* [DATA SHOWN]
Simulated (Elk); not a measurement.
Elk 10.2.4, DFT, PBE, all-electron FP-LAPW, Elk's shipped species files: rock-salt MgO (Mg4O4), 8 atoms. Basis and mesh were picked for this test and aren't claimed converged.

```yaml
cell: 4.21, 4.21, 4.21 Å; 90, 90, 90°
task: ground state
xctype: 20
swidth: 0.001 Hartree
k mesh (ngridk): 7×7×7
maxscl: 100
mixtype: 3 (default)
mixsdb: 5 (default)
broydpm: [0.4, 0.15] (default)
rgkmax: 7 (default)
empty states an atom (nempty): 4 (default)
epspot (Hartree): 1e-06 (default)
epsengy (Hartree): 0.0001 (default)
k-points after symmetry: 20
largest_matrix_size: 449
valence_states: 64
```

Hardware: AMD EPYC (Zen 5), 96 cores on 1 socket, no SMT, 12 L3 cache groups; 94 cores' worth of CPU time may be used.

* [ACTIVITY] Write all of the data above again, exactly as given.

* [TASK OUTPUT]
Simulated (Elk); not a measurement.
Elk 10.2.4, DFT, PBE, all-electron FP-LAPW, Elk's shipped species files: rock-salt MgO (Mg4O4), 8 atoms. Basis and mesh were picked for this test and aren't claimed converged.

```yaml
cell: 4.21, 4.21, 4.21 Å; 90, 90, 90°
task: ground state
xctype: 20
swidth: 0.001 Hartree
k mesh (ngridk): 7×7×7
maxscl: 100
mixtype: 3 (default)
mixsdb: 5 (default)
broydpm: [0.4, 0.15] (default)
rgkmax: 7 (default)
empty states an atom (nempty): 4 (default)
epspot (Hartree): 1e-06 (default)
epsengy (Hartree): 0.0001 (default)
k-points after symmetry: 20
largest_matrix_size: 449
valence_states: 64
```

Hardware: AMD EPYC (Zen 5), 96 cores on 1 socket, no SMT, 12 L3 cache groups; 94 cores' worth of CPU time may be used.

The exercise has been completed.